Your task is to quote the listing below exactly, beginning with its first line and ending on the line bearing "At O V_zz stands".

- Opening Delimiter -

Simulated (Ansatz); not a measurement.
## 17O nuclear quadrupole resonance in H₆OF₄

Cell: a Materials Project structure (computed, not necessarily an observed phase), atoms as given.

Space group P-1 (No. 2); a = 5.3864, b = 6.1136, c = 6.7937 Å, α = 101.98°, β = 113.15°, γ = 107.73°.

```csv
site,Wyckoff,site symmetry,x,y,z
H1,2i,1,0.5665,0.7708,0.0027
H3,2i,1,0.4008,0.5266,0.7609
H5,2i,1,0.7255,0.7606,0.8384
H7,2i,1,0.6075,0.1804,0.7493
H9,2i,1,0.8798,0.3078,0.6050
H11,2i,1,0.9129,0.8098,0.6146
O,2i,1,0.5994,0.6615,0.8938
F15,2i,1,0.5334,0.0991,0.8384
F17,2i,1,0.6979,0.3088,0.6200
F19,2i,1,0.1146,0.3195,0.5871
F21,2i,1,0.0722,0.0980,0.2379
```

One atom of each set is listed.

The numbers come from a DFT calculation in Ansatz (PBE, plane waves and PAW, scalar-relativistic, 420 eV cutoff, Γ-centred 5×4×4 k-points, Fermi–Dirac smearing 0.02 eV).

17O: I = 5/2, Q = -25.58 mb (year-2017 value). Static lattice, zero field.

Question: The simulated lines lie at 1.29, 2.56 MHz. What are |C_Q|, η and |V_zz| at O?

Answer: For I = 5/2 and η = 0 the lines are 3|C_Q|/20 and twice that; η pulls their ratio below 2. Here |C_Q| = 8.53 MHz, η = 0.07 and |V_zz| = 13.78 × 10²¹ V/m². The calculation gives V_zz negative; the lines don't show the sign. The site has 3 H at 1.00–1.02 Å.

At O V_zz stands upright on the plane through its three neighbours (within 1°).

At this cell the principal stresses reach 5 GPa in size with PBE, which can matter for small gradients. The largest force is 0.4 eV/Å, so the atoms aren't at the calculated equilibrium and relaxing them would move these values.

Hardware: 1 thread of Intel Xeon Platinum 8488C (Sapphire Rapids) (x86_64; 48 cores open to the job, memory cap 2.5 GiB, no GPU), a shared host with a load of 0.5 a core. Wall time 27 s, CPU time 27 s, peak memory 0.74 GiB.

- Closing Delimiter -

■ **TASK OUTPUT**
Simulated (Ansatz); not a measurement.
## 17O nuclear quadrupole resonance in H₆OF₄

Cell: a Materials Project structure (computed, not necessarily an observed phase), atoms as given.

Space group P-1 (No. 2); a = 5.3864, b = 6.1136, c = 6.7937 Å, α = 101.98°, β = 113.15°, γ = 107.73°.

```csv
site,Wyckoff,site symmetry,x,y,z
H1,2i,1,0.5665,0.7708,0.0027
H3,2i,1,0.4008,0.5266,0.7609
H5,2i,1,0.7255,0.7606,0.8384
H7,2i,1,0.6075,0.1804,0.7493
H9,2i,1,0.8798,0.3078,0.6050
H11,2i,1,0.9129,0.8098,0.6146
O,2i,1,0.5994,0.6615,0.8938
F15,2i,1,0.5334,0.0991,0.8384
F17,2i,1,0.6979,0.3088,0.6200
F19,2i,1,0.1146,0.3195,0.5871
F21,2i,1,0.0722,0.0980,0.2379
```

One atom of each set is listed.

The numbers come from a DFT calculation in Ansatz (PBE, plane waves and PAW, scalar-relativistic, 420 eV cutoff, Γ-centred 5×4×4 k-points, Fermi–Dirac smearing 0.02 eV).

17O: I = 5/2, Q = -25.58 mb (year-2017 value). Static lattice, zero field.

Question: The simulated lines lie at 1.29, 2.56 MHz. What are |C_Q|, η and |V_zz| at O?

Answer: For I = 5/2 and η = 0 the lines are 3|C_Q|/20 and twice that; η pulls their ratio below 2. Here |C_Q| = 8.53 MHz, η = 0.07 and |V_zz| = 13.78 × 10²¹ V/m². The calculation gives V_zz negative; the lines don't show the sign. The site has 3 H at 1.00–1.02 Å.

At O V_zz stands upright on the plane through its three neighbours (within 1°).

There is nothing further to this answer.